_ _ _ _

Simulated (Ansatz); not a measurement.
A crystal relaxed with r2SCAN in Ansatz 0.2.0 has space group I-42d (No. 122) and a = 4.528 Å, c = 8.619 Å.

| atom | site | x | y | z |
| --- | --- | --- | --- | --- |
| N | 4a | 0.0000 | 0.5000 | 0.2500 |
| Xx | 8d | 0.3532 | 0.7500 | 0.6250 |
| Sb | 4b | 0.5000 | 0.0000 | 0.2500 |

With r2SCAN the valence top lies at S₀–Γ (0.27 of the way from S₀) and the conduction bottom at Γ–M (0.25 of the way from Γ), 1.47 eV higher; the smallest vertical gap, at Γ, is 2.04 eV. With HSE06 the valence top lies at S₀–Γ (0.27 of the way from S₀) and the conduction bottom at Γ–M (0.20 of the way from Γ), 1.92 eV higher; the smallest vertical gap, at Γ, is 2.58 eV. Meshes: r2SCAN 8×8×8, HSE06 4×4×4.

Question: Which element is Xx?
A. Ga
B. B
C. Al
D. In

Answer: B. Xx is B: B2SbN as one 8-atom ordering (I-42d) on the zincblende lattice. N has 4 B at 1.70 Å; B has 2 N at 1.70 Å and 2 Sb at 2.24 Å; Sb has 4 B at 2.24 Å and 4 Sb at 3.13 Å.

_ _ _ _

Exercise: Please repeat each entry. Keep every word the same.

Reply:
Simulated (Ansatz); not a measurement.
A crystal relaxed with r2SCAN in Ansatz 0.2.0 has space group I-42d (No. 122) and a = 4.528 Å, c = 8.619 Å.

| atom | site | x | y | z |
| --- | --- | --- | --- | --- |
| N | 4a | 0.0000 | 0.5000 | 0.2500 |
| Xx | 8d | 0.3532 | 0.7500 | 0.6250 |
| Sb | 4b | 0.5000 | 0.0000 | 0.2500 |

With r2SCAN the valence top lies at S₀–Γ (0.27 of the way from S₀) and the conduction bottom at Γ–M (0.25 of the way from Γ), 1.47 eV higher; the smallest vertical gap, at Γ, is 2.04 eV. With HSE06 the valence top lies at S₀–Γ (0.27 of the way from S₀) and the conduction bottom at Γ–M (0.20 of the way from Γ), 1.92 eV higher; the smallest vertical gap, at Γ, is 2.58 eV. Meshes: r2SCAN 8×8×8, HSE06 4×4×4.

Question: Which element is Xx?
A. Ga
B. B
C. Al
D. In

Answer: B. Xx is B: B2SbN as one 8-atom ordering (I-42d) on the zincblende lattice. N has 4 B at 1.70 Å; B has 2 N at 1.70 Å and 2 Sb at 2.24 Å; Sb has 4 B at 2.24 Å and 4 Sb at 3.13 Å.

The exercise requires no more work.